# Information provided
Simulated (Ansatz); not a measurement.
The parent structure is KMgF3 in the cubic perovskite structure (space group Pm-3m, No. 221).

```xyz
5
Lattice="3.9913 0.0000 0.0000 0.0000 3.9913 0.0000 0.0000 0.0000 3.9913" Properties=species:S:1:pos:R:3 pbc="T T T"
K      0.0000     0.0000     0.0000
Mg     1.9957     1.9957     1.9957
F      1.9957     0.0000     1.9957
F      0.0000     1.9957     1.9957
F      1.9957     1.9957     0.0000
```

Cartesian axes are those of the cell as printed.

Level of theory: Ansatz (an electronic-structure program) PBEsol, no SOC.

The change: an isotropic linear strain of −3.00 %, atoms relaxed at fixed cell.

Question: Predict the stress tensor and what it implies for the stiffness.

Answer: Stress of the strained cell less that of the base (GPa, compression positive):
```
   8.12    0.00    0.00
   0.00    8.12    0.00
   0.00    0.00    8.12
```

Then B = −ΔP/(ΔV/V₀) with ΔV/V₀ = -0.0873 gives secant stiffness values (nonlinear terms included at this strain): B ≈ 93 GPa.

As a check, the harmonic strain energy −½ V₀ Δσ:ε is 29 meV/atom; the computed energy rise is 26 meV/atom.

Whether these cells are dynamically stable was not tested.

# Requirement
Which lines belong in the answer? Exactly those from the first line of the entries through the line holding "Question: Predict the", inclusive, copied unchanged.

# Expected answer
Simulated (Ansatz); not a measurement.
The parent structure is KMgF3 in the cubic perovskite structure (space group Pm-3m, No. 221).

```xyz
5
Lattice="3.9913 0.0000 0.0000 0.0000 3.9913 0.0000 0.0000 0.0000 3.9913" Properties=species:S:1:pos:R:3 pbc="T T T"
K      0.0000     0.0000     0.0000
Mg     1.9957     1.9957     1.9957
F      1.9957     0.0000     1.9957
F      0.0000     1.9957     1.9957
F      1.9957     1.9957     0.0000
```

Cartesian axes are those of the cell as printed.

Level of theory: Ansatz (an electronic-structure program) PBEsol, no SOC.

The change: an isotropic linear strain of −3.00 %, atoms relaxed at fixed cell.

Question: Predict the stress tensor and what it implies for the stiffness.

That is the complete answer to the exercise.